* * * * *
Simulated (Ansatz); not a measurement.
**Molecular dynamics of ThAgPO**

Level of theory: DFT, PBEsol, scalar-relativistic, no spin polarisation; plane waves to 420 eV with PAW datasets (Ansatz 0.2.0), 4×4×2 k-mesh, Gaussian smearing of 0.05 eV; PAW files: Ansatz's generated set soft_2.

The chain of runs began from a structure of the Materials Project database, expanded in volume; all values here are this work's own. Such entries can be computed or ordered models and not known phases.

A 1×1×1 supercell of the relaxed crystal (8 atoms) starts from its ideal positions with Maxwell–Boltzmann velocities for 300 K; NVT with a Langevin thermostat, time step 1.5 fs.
* * * * *

> [Assigned task]: Transcribe verbatim. Cover the lines from the first line of the entries above to the line containing "The chain of", inclusive.

> [Result]:
Simulated (Ansatz); not a measurement.
**Molecular dynamics of ThAgPO**

Level of theory: DFT, PBEsol, scalar-relativistic, no spin polarisation; plane waves to 420 eV with PAW datasets (Ansatz 0.2.0), 4×4×2 k-mesh, Gaussian smearing of 0.05 eV; PAW files: Ansatz's generated set soft_2.

The chain of runs began from a structure of the Materials Project database, expanded in volume; all values here are this work's own. Such entries can be computed or ordered models and not known phases.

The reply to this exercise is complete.